Work task => Transcribe each entry so that it matches the original exactly.

Supplied entries =>
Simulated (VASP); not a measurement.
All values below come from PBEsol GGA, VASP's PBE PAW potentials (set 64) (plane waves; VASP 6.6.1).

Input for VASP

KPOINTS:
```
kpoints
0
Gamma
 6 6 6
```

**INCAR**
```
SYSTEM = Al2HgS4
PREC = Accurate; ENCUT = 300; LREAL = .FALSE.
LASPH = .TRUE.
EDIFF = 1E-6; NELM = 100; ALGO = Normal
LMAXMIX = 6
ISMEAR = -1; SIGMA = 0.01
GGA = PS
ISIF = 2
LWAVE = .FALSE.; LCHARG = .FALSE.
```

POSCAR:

Response =>
Simulated (VASP); not a measurement.
All values below come from PBEsol GGA, VASP's PBE PAW potentials (set 64) (plane waves; VASP 6.6.1).

Input for VASP

KPOINTS:
```
kpoints
0
Gamma
 6 6 6
```

**INCAR**
```
SYSTEM = Al2HgS4
PREC = Accurate; ENCUT = 300; LREAL = .FALSE.
LASPH = .TRUE.
EDIFF = 1E-6; NELM = 100; ALGO = Normal
LMAXMIX = 6
ISMEAR = -1; SIGMA = 0.01
GGA = PS
ISIF = 2
LWAVE = .FALSE.; LCHARG = .FALSE.
```

POSCAR:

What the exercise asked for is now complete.